**DATASET EXCERPTS:**
● ● ●

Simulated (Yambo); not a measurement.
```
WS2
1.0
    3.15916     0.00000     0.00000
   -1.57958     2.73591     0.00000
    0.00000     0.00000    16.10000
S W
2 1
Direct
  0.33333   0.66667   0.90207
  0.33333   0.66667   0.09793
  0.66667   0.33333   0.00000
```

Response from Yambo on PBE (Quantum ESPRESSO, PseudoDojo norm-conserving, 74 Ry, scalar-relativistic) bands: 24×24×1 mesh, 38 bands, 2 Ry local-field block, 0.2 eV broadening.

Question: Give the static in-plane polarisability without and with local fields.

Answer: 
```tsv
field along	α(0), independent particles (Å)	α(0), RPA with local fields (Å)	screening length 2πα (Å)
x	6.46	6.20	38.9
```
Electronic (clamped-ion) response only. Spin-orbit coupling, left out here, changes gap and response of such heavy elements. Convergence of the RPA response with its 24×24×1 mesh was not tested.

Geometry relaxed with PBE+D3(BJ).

● ● ●

**REQUIREMENT:** Return, exactly as they stand, the lines from the start of the records above through the line with "Electronic (clamped-ion) response", both ends included, and no other lines.

**REPLY:**
Simulated (Yambo); not a measurement.
```
WS2
1.0
    3.15916     0.00000     0.00000
   -1.57958     2.73591     0.00000
    0.00000     0.00000    16.10000
S W
2 1
Direct
  0.33333   0.66667   0.90207
  0.33333   0.66667   0.09793
  0.66667   0.33333   0.00000
```

Response from Yambo on PBE (Quantum ESPRESSO, PseudoDojo norm-conserving, 74 Ry, scalar-relativistic) bands: 24×24×1 mesh, 38 bands, 2 Ry local-field block, 0.2 eV broadening.

Question: Give the static in-plane polarisability without and with local fields.

Answer: 
```tsv
field along	α(0), independent particles (Å)	α(0), RPA with local fields (Å)	screening length 2πα (Å)
x	6.46	6.20	38.9
```
Electronic (clamped-ion) response only. Spin-orbit coupling, left out here, changes gap and response of such heavy elements. Convergence of the RPA response with its 24×24×1 mesh was not tested.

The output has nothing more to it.